#### ACTION ITEM:
Write out exactly the lines of the entries below from the one holding "How does the" to the one holding "This rung takes", inclusive, and leave out all other lines.

______________________________

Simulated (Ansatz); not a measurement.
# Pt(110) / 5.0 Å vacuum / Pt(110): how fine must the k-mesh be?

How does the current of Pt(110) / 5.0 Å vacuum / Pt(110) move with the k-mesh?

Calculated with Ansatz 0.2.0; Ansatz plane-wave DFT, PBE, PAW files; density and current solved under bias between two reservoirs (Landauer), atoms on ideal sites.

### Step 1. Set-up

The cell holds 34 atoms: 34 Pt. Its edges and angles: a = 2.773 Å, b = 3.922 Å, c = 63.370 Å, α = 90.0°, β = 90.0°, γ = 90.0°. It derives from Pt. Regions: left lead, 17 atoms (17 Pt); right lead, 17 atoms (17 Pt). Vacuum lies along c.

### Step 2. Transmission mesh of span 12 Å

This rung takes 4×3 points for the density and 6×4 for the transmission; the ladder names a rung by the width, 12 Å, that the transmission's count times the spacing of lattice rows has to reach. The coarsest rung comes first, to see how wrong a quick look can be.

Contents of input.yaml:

______________________________

#### ANSWER AREA:
How does the current of Pt(110) / 5.0 Å vacuum / Pt(110) move with the k-mesh?

Calculated with Ansatz 0.2.0; Ansatz plane-wave DFT, PBE, PAW files; density and current solved under bias between two reservoirs (Landauer), atoms on ideal sites.

### Step 1. Set-up

The cell holds 34 atoms: 34 Pt. Its edges and angles: a = 2.773 Å, b = 3.922 Å, c = 63.370 Å, α = 90.0°, β = 90.0°, γ = 90.0°. It derives from Pt. Regions: left lead, 17 atoms (17 Pt); right lead, 17 atoms (17 Pt). Vacuum lies along c.

### Step 2. Transmission mesh of span 12 Å

This rung takes 4×3 points for the density and 6×4 for the transmission; the ladder names a rung by the width, 12 Å, that the transmission's count times the spacing of lattice rows has to reach. The coarsest rung comes first, to see how wrong a quick look can be.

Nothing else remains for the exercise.